The data
******************************
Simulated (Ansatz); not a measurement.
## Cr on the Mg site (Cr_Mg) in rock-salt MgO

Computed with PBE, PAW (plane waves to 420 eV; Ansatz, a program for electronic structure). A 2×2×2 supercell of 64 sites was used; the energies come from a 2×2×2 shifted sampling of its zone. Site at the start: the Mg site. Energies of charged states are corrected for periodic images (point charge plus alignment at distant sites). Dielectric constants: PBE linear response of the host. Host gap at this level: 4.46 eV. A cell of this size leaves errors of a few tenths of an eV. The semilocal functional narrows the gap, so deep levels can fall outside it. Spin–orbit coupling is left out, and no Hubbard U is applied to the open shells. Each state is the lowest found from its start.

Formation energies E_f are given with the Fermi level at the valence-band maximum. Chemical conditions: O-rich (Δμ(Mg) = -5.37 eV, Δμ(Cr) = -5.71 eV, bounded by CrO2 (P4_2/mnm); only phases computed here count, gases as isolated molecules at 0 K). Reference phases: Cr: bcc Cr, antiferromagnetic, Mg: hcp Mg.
******************************

Required action
Reproduce word for word the material above, starting with the line that has "## Cr on the Mg site (Cr_Mg) in rock-salt MgO" and stopping after the line that has "Computed with PBE, PAW".

Answer area
## Cr on the Mg site (Cr_Mg) in rock-salt MgO

Computed with PBE, PAW (plane waves to 420 eV; Ansatz, a program for electronic structure). A 2×2×2 supercell of 64 sites was used; the energies come from a 2×2×2 shifted sampling of its zone. Site at the start: the Mg site. Energies of charged states are corrected for periodic images (point charge plus alignment at distant sites). Dielectric constants: PBE linear response of the host. Host gap at this level: 4.46 eV. A cell of this size leaves errors of a few tenths of an eV. The semilocal functional narrows the gap, so deep levels can fall outside it. Spin–orbit coupling is left out, and no Hubbard U is applied to the open shells. Each state is the lowest found from its start.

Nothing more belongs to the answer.